ACTION ITEM :: Below are records; repeat them all exactly.

### EXTRACTED ENTRIES

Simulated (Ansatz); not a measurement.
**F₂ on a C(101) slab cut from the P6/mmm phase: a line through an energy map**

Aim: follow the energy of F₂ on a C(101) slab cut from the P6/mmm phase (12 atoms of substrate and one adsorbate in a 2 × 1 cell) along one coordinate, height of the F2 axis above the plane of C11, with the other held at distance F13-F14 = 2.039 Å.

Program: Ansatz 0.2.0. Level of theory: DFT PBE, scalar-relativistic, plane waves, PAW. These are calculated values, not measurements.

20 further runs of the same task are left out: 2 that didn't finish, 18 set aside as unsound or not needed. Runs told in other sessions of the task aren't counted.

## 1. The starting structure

######

WRITTEN SOLUTION ::
Simulated (Ansatz); not a measurement.
**F₂ on a C(101) slab cut from the P6/mmm phase: a line through an energy map**

Aim: follow the energy of F₂ on a C(101) slab cut from the P6/mmm phase (12 atoms of substrate and one adsorbate in a 2 × 1 cell) along one coordinate, height of the F2 axis above the plane of C11, with the other held at distance F13-F14 = 2.039 Å.

Program: Ansatz 0.2.0. Level of theory: DFT PBE, scalar-relativistic, plane waves, PAW. These are calculated values, not measurements.

20 further runs of the same task are left out: 2 that didn't finish, 18 set aside as unsound or not needed. Runs told in other sessions of the task aren't counted.

## 1. The starting structure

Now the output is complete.